TASK ITEM ::
Please return each record exactly, leaving nothing out.

EXCERPTED DATA ::
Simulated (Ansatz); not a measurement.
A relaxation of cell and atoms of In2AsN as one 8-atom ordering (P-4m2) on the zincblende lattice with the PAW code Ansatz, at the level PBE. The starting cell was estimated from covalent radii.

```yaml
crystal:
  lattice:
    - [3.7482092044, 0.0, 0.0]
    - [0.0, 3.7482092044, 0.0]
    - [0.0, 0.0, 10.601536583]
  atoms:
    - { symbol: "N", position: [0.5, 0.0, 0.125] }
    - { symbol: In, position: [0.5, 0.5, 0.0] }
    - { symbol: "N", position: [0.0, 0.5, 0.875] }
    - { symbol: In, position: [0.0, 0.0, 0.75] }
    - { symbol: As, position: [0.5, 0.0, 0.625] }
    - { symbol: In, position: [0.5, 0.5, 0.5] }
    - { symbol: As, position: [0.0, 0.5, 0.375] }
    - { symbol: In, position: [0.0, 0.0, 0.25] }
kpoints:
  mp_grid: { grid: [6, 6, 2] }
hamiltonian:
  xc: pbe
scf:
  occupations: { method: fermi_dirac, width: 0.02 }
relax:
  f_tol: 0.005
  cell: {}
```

TASK SOLUTION ::
Simulated (Ansatz); not a measurement.
A relaxation of cell and atoms of In2AsN as one 8-atom ordering (P-4m2) on the zincblende lattice with the PAW code Ansatz, at the level PBE. The starting cell was estimated from covalent radii.

```yaml
crystal:
  lattice:
    - [3.7482092044, 0.0, 0.0]
    - [0.0, 3.7482092044, 0.0]
    - [0.0, 0.0, 10.601536583]
  atoms:
    - { symbol: "N", position: [0.5, 0.0, 0.125] }
    - { symbol: In, position: [0.5, 0.5, 0.0] }
    - { symbol: "N", position: [0.0, 0.5, 0.875] }
    - { symbol: In, position: [0.0, 0.0, 0.75] }
    - { symbol: As, position: [0.5, 0.0, 0.625] }
    - { symbol: In, position: [0.5, 0.5, 0.5] }
    - { symbol: As, position: [0.0, 0.5, 0.375] }
    - { symbol: In, position: [0.0, 0.0, 0.25] }
kpoints:
  mp_grid: { grid: [6, 6, 2] }
hamiltonian:
  xc: pbe
scf:
  occupations: { method: fermi_dirac, width: 0.02 }
relax:
  f_tol: 0.005
  cell: {}
```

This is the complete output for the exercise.